• • • • • • •
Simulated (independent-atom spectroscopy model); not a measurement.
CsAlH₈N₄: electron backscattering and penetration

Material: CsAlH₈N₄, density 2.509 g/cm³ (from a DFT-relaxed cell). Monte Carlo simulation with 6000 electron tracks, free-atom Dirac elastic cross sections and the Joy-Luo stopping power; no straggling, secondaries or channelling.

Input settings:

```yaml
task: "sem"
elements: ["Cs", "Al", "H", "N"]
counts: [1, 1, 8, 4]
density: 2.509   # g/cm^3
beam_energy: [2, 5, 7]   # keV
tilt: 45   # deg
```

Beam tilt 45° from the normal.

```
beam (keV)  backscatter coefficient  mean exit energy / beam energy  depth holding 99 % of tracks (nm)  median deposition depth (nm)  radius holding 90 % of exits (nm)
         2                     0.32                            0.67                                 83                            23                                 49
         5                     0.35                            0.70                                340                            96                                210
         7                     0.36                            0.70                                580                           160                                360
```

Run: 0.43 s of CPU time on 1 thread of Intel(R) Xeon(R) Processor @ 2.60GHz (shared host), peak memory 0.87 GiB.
• • • • • • •

# [ACTION ITEM]
The response must repeat exactly the lines from the top of the material through the line containing "CsAlH₈N₄: electron backscattering", both included, with no other output.

# [ANSWER AREA]
Simulated (independent-atom spectroscopy model); not a measurement.
CsAlH₈N₄: electron backscattering and penetration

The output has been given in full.